[EXTRACTED INFORMATION]
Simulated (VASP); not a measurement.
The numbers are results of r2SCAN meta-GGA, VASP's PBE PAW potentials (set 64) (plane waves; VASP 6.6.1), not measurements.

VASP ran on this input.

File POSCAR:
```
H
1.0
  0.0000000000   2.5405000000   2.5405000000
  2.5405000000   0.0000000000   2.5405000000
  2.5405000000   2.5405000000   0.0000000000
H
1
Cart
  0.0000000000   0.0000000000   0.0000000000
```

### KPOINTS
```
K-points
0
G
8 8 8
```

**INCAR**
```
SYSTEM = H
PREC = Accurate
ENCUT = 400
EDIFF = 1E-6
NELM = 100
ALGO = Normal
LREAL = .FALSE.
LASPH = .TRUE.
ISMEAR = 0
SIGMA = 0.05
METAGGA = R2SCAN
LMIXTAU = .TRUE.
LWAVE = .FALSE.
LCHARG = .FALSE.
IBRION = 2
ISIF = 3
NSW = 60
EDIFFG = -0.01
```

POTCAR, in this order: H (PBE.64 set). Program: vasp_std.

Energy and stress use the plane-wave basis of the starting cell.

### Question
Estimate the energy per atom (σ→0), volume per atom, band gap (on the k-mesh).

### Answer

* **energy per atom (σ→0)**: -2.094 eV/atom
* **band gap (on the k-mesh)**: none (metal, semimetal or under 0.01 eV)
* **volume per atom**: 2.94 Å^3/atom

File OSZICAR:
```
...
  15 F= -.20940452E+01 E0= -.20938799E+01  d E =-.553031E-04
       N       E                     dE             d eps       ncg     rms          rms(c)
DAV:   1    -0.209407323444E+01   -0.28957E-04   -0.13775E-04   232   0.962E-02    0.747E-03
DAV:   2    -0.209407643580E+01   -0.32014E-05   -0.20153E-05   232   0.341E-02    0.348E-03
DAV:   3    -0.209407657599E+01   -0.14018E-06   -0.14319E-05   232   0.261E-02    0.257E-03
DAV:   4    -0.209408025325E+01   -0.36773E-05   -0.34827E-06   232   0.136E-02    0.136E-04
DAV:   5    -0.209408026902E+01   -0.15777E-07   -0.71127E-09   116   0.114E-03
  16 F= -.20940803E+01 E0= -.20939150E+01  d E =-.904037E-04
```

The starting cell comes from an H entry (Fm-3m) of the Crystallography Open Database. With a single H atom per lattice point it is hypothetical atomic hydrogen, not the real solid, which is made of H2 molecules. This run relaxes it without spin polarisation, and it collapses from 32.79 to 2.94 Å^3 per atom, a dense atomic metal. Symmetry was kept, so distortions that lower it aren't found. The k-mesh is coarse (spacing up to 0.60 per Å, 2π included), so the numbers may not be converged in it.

[REQUIRED ACTION] Retype the listing above, word for word, from its first line to the line containing "(σ→0)**: -2.094 eV/atom", both ends included.

[YOUR RESPONSE]
Simulated (VASP); not a measurement.
The numbers are results of r2SCAN meta-GGA, VASP's PBE PAW potentials (set 64) (plane waves; VASP 6.6.1), not measurements.

VASP ran on this input.

File POSCAR:
```
H
1.0
  0.0000000000   2.5405000000   2.5405000000
  2.5405000000   0.0000000000   2.5405000000
  2.5405000000   2.5405000000   0.0000000000
H
1
Cart
  0.0000000000   0.0000000000   0.0000000000
```

### KPOINTS
```
K-points
0
G
8 8 8
```

**INCAR**
```
SYSTEM = H
PREC = Accurate
ENCUT = 400
EDIFF = 1E-6
NELM = 100
ALGO = Normal
LREAL = .FALSE.
LASPH = .TRUE.
ISMEAR = 0
SIGMA = 0.05
METAGGA = R2SCAN
LMIXTAU = .TRUE.
LWAVE = .FALSE.
LCHARG = .FALSE.
IBRION = 2
ISIF = 3
NSW = 60
EDIFFG = -0.01
```

POTCAR, in this order: H (PBE.64 set). Program: vasp_std.

Energy and stress use the plane-wave basis of the starting cell.

### Question
Estimate the energy per atom (σ→0), volume per atom, band gap (on the k-mesh).

### Answer

* **energy per atom (σ→0)**: -2.094 eV/atom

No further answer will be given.